**Action item**
Please reproduce the data below exactly, from the first line through the line containing "Sc 2 | 9.31 |", and leave every later line out.

═══ Extracted data ═══

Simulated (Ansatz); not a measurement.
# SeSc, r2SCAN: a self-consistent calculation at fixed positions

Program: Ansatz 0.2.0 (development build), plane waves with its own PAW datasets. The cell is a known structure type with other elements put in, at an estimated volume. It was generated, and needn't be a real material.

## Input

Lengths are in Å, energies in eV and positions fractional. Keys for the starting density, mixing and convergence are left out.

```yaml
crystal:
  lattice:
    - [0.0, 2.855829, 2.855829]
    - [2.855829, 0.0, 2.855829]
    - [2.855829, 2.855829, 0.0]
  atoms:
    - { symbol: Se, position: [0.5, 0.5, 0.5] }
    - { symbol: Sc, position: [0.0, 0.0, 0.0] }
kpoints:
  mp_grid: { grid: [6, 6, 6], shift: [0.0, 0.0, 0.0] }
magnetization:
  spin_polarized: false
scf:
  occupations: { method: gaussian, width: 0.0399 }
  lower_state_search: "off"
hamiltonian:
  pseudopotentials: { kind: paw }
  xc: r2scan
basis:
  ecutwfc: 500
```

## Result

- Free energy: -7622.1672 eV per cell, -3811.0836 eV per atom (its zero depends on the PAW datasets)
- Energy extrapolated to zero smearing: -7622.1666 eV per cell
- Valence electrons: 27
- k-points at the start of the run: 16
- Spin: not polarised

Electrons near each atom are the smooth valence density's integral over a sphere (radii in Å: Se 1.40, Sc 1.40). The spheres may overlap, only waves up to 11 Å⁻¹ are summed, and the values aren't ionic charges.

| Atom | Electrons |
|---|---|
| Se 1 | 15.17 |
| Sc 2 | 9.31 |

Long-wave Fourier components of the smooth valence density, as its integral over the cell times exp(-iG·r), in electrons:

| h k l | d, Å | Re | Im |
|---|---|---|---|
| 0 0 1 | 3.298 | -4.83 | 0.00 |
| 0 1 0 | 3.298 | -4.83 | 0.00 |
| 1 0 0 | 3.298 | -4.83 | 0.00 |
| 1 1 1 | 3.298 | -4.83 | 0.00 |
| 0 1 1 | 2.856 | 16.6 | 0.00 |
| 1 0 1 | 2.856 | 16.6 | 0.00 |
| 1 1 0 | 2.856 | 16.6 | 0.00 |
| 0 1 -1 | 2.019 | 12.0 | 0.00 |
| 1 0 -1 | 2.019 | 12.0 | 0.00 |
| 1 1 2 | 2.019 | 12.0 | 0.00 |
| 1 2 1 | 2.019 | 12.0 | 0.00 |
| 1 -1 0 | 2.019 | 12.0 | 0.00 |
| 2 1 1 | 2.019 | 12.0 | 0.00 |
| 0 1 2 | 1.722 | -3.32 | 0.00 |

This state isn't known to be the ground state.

═══

**Exercise response**
Simulated (Ansatz); not a measurement.
# SeSc, r2SCAN: a self-consistent calculation at fixed positions

Program: Ansatz 0.2.0 (development build), plane waves with its own PAW datasets. The cell is a known structure type with other elements put in, at an estimated volume. It was generated, and needn't be a real material.

## Input

Lengths are in Å, energies in eV and positions fractional. Keys for the starting density, mixing and convergence are left out.

```yaml
crystal:
  lattice:
    - [0.0, 2.855829, 2.855829]
    - [2.855829, 0.0, 2.855829]
    - [2.855829, 2.855829, 0.0]
  atoms:
    - { symbol: Se, position: [0.5, 0.5, 0.5] }
    - { symbol: Sc, position: [0.0, 0.0, 0.0] }
kpoints:
  mp_grid: { grid: [6, 6, 6], shift: [0.0, 0.0, 0.0] }
magnetization:
  spin_polarized: false
scf:
  occupations: { method: gaussian, width: 0.0399 }
  lower_state_search: "off"
hamiltonian:
  pseudopotentials: { kind: paw }
  xc: r2scan
basis:
  ecutwfc: 500
```

## Result

- Free energy: -7622.1672 eV per cell, -3811.0836 eV per atom (its zero depends on the PAW datasets)
- Energy extrapolated to zero smearing: -7622.1666 eV per cell
- Valence electrons: 27
- k-points at the start of the run: 16
- Spin: not polarised

Electrons near each atom are the smooth valence density's integral over a sphere (radii in Å: Se 1.40, Sc 1.40). The spheres may overlap, only waves up to 11 Å⁻¹ are summed, and the values aren't ionic charges.

| Atom | Electrons |
|---|---|
| Se 1 | 15.17 |
| Sc 2 | 9.31 |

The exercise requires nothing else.